■ EXTRACTED ENTRIES
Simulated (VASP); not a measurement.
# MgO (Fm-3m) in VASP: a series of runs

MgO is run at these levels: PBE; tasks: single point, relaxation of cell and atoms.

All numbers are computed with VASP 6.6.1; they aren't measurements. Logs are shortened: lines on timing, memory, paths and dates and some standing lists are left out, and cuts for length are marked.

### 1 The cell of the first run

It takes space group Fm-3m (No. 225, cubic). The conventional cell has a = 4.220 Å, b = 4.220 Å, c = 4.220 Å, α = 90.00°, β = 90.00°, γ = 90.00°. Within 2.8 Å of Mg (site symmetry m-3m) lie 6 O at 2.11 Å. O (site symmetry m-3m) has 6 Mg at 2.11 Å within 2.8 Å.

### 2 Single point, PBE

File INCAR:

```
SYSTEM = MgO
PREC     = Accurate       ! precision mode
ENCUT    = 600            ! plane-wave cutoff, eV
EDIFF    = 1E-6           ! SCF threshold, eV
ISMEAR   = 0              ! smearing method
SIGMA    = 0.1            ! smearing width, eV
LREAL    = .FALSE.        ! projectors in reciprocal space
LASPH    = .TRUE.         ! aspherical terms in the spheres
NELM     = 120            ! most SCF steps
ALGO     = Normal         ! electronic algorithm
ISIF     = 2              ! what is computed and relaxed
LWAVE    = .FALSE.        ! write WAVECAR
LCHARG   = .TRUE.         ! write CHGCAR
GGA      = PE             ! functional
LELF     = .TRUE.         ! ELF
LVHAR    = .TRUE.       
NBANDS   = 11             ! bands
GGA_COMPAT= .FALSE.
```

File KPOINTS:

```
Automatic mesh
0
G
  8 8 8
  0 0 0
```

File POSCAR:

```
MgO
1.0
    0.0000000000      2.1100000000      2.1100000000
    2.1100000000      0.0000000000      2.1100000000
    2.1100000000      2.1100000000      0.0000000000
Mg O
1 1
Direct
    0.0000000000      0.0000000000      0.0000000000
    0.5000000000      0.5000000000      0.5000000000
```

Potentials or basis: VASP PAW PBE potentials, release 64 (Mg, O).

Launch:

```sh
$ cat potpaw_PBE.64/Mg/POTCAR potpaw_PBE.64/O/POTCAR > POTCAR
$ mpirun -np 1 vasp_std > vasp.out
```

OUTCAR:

■ TASK ITEM
Using the entries above, give again exactly the lines from the line holding "All numbers are" through the line holding "### 2 Single point, PBE". Include both end lines and nothing else.

■ EXERCISE SOLUTION
All numbers are computed with VASP 6.6.1; they aren't measurements. Logs are shortened: lines on timing, memory, paths and dates and some standing lists are left out, and cuts for length are marked.

### 1 The cell of the first run

It takes space group Fm-3m (No. 225, cubic). The conventional cell has a = 4.220 Å, b = 4.220 Å, c = 4.220 Å, α = 90.00°, β = 90.00°, γ = 90.00°. Within 2.8 Å of Mg (site symmetry m-3m) lie 6 O at 2.11 Å. O (site symmetry m-3m) has 6 Mg at 2.11 Å within 2.8 Å.

### 2 Single point, PBE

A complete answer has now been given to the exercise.